[Extracted material — start]
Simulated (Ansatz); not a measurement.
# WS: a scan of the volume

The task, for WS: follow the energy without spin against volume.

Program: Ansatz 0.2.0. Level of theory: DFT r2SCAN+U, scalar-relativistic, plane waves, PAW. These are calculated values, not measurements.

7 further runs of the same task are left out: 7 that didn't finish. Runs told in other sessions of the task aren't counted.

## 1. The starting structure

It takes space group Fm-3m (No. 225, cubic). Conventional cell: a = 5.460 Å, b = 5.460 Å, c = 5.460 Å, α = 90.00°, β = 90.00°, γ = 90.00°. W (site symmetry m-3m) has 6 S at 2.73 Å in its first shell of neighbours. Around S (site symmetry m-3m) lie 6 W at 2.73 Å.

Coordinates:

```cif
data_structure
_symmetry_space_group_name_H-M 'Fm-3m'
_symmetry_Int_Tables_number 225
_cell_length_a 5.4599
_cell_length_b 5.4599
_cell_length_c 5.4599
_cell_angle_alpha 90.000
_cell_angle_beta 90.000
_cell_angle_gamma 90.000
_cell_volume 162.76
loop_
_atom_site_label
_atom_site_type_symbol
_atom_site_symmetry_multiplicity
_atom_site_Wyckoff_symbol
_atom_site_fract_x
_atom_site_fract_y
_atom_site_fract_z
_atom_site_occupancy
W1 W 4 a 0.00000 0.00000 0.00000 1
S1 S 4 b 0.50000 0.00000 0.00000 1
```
[Extracted material — finish]

◆ Work order: Output all of the data exactly.

◆ Response:
Simulated (Ansatz); not a measurement.
# WS: a scan of the volume

The task, for WS: follow the energy without spin against volume.

Program: Ansatz 0.2.0. Level of theory: DFT r2SCAN+U, scalar-relativistic, plane waves, PAW. These are calculated values, not measurements.

7 further runs of the same task are left out: 7 that didn't finish. Runs told in other sessions of the task aren't counted.

## 1. The starting structure

It takes space group Fm-3m (No. 225, cubic). Conventional cell: a = 5.460 Å, b = 5.460 Å, c = 5.460 Å, α = 90.00°, β = 90.00°, γ = 90.00°. W (site symmetry m-3m) has 6 S at 2.73 Å in its first shell of neighbours. Around S (site symmetry m-3m) lie 6 W at 2.73 Å.

Coordinates:

```cif
data_structure
_symmetry_space_group_name_H-M 'Fm-3m'
_symmetry_Int_Tables_number 225
_cell_length_a 5.4599
_cell_length_b 5.4599
_cell_length_c 5.4599
_cell_angle_alpha 90.000
_cell_angle_beta 90.000
_cell_angle_gamma 90.000
_cell_volume 162.76
loop_
_atom_site_label
_atom_site_type_symbol
_atom_site_symmetry_multiplicity
_atom_site_Wyckoff_symbol
_atom_site_fract_x
_atom_site_fract_y
_atom_site_fract_z
_atom_site_occupancy
W1 W 4 a 0.00000 0.00000 0.00000 1
S1 S 4 b 0.50000 0.00000 0.00000 1
```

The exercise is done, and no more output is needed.